GIVEN INFORMATION:
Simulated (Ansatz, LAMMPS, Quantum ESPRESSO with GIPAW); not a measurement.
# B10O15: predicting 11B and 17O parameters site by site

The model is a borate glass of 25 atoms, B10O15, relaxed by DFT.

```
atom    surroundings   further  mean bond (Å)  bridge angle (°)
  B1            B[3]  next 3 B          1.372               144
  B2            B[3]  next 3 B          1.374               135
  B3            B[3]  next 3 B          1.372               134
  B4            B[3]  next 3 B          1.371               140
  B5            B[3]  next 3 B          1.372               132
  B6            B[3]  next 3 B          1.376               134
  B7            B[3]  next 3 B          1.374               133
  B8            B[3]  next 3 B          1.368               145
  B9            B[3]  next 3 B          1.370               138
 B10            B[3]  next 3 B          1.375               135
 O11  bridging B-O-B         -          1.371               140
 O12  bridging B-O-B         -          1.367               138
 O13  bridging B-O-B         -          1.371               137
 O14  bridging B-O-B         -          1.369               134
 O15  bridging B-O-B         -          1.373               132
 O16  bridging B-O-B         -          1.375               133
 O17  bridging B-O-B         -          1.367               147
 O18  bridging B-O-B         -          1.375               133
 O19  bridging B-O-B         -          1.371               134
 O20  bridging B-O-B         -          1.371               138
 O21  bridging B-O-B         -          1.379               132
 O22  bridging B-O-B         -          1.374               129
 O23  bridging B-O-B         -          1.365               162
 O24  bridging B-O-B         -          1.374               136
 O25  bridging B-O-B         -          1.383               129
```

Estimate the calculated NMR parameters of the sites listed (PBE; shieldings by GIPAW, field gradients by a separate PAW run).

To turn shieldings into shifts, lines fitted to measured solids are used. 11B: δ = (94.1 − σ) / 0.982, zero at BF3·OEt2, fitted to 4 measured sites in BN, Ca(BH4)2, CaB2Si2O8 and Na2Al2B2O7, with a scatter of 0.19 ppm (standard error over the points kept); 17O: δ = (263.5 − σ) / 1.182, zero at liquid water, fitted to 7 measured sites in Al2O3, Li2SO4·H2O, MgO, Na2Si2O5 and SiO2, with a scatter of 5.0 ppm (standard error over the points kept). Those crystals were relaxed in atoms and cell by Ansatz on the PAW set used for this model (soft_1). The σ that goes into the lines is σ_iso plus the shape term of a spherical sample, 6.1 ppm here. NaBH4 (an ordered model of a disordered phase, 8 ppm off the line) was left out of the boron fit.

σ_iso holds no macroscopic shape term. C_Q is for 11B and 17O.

ACTIVITY: Word for word, reproduce the listing above from its start up to and including the line that has "Estimate the calculated". Give only those lines.

EXERCISE RESPONSE:
Simulated (Ansatz, LAMMPS, Quantum ESPRESSO with GIPAW); not a measurement.
# B10O15: predicting 11B and 17O parameters site by site

The model is a borate glass of 25 atoms, B10O15, relaxed by DFT.

```
atom    surroundings   further  mean bond (Å)  bridge angle (°)
  B1            B[3]  next 3 B          1.372               144
  B2            B[3]  next 3 B          1.374               135
  B3            B[3]  next 3 B          1.372               134
  B4            B[3]  next 3 B          1.371               140
  B5            B[3]  next 3 B          1.372               132
  B6            B[3]  next 3 B          1.376               134
  B7            B[3]  next 3 B          1.374               133
  B8            B[3]  next 3 B          1.368               145
  B9            B[3]  next 3 B          1.370               138
 B10            B[3]  next 3 B          1.375               135
 O11  bridging B-O-B         -          1.371               140
 O12  bridging B-O-B         -          1.367               138
 O13  bridging B-O-B         -          1.371               137
 O14  bridging B-O-B         -          1.369               134
 O15  bridging B-O-B         -          1.373               132
 O16  bridging B-O-B         -          1.375               133
 O17  bridging B-O-B         -          1.367               147
 O18  bridging B-O-B         -          1.375               133
 O19  bridging B-O-B         -          1.371               134
 O20  bridging B-O-B         -          1.371               138
 O21  bridging B-O-B         -          1.379               132
 O22  bridging B-O-B         -          1.374               129
 O23  bridging B-O-B         -          1.365               162
 O24  bridging B-O-B         -          1.374               136
 O25  bridging B-O-B         -          1.383               129
```

Estimate the calculated NMR parameters of the sites listed (PBE; shieldings by GIPAW, field gradients by a separate PAW run).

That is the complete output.